Dataset entries:
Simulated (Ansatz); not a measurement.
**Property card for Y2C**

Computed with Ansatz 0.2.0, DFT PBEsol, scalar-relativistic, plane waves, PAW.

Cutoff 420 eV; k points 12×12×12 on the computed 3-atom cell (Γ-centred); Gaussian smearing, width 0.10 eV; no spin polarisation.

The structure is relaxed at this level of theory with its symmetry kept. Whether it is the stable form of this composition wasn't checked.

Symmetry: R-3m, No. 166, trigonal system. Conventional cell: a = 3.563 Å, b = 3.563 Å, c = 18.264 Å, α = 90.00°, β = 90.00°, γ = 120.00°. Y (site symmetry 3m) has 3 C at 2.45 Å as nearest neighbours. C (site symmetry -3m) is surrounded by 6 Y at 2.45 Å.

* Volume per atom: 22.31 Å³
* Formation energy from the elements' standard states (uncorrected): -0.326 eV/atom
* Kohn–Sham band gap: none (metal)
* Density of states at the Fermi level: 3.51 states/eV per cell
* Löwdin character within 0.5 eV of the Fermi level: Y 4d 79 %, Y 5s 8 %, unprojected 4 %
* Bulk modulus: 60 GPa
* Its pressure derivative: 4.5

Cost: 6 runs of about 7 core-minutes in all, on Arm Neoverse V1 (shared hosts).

Requirement: Can you write out the lines above, from the first one through the one containing "The structure is", exactly as they appear and nothing more?

Solution:
Simulated (Ansatz); not a measurement.
**Property card for Y2C**

Computed with Ansatz 0.2.0, DFT PBEsol, scalar-relativistic, plane waves, PAW.

Cutoff 420 eV; k points 12×12×12 on the computed 3-atom cell (Γ-centred); Gaussian smearing, width 0.10 eV; no spin polarisation.

The structure is relaxed at this level of theory with its symmetry kept. Whether it is the stable form of this composition wasn't checked.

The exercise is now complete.